* DATASET CONTENT *
_____

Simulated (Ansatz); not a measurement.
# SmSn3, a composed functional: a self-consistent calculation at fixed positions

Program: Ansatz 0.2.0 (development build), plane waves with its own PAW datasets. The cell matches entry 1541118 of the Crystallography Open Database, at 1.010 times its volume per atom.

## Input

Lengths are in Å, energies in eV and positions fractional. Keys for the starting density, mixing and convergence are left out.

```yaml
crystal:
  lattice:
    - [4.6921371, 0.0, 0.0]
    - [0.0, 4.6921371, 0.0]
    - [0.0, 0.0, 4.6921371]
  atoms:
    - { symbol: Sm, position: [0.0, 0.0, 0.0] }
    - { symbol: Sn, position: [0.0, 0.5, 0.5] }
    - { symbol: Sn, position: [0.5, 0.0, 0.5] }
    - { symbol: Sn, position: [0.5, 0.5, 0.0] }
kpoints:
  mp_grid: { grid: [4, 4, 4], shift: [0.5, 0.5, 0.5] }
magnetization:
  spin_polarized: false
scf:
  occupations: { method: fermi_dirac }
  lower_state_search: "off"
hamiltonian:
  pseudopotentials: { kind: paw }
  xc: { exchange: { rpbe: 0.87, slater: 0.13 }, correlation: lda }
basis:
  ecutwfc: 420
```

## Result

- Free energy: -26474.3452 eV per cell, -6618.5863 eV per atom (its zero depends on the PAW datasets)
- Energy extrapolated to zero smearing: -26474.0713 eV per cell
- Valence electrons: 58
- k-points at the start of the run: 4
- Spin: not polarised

_____

* TASK ITEM *
Print all the data exactly.

* EXERCISE RESPONSE *
Simulated (Ansatz); not a measurement.
# SmSn3, a composed functional: a self-consistent calculation at fixed positions

Program: Ansatz 0.2.0 (development build), plane waves with its own PAW datasets. The cell matches entry 1541118 of the Crystallography Open Database, at 1.010 times its volume per atom.

## Input

Lengths are in Å, energies in eV and positions fractional. Keys for the starting density, mixing and convergence are left out.

```yaml
crystal:
  lattice:
    - [4.6921371, 0.0, 0.0]
    - [0.0, 4.6921371, 0.0]
    - [0.0, 0.0, 4.6921371]
  atoms:
    - { symbol: Sm, position: [0.0, 0.0, 0.0] }
    - { symbol: Sn, position: [0.0, 0.5, 0.5] }
    - { symbol: Sn, position: [0.5, 0.0, 0.5] }
    - { symbol: Sn, position: [0.5, 0.5, 0.0] }
kpoints:
  mp_grid: { grid: [4, 4, 4], shift: [0.5, 0.5, 0.5] }
magnetization:
  spin_polarized: false
scf:
  occupations: { method: fermi_dirac }
  lower_state_search: "off"
hamiltonian:
  pseudopotentials: { kind: paw }
  xc: { exchange: { rpbe: 0.87, slater: 0.13 }, correlation: lda }
basis:
  ecutwfc: 420
```

## Result

- Free energy: -26474.3452 eV per cell, -6618.5863 eV per atom (its zero depends on the PAW datasets)
- Energy extrapolated to zero smearing: -26474.0713 eV per cell
- Valence electrons: 58
- k-points at the start of the run: 4
- Spin: not polarised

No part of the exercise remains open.